• **GIVEN ENTRIES**:
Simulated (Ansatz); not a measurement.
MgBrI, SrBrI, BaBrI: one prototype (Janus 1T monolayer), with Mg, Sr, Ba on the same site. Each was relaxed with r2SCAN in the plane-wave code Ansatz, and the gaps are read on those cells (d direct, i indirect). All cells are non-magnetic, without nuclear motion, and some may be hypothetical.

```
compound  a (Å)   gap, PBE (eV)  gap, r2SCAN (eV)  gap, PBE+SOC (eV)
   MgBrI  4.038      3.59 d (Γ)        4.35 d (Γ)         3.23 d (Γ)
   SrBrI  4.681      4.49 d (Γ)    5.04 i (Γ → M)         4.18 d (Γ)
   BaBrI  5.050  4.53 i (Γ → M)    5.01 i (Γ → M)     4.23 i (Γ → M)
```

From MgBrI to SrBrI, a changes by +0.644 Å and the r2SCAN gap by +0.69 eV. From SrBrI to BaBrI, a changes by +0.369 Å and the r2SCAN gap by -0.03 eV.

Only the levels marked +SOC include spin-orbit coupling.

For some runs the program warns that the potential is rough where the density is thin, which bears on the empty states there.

• **EXERCISE**: Repeat, word for word, the lines above between the line holding "MgBrI, SrBrI, BaBrI: one" and the line holding "Only the levels", inclusive; omit everything else.

• **SOLUTION**:
MgBrI, SrBrI, BaBrI: one prototype (Janus 1T monolayer), with Mg, Sr, Ba on the same site. Each was relaxed with r2SCAN in the plane-wave code Ansatz, and the gaps are read on those cells (d direct, i indirect). All cells are non-magnetic, without nuclear motion, and some may be hypothetical.

```
compound  a (Å)   gap, PBE (eV)  gap, r2SCAN (eV)  gap, PBE+SOC (eV)
   MgBrI  4.038      3.59 d (Γ)        4.35 d (Γ)         3.23 d (Γ)
   SrBrI  4.681      4.49 d (Γ)    5.04 i (Γ → M)         4.18 d (Γ)
   BaBrI  5.050  4.53 i (Γ → M)    5.01 i (Γ → M)     4.23 i (Γ → M)
```

From MgBrI to SrBrI, a changes by +0.644 Å and the r2SCAN gap by +0.69 eV. From SrBrI to BaBrI, a changes by +0.369 Å and the r2SCAN gap by -0.03 eV.

Only the levels marked +SOC include spin-orbit coupling.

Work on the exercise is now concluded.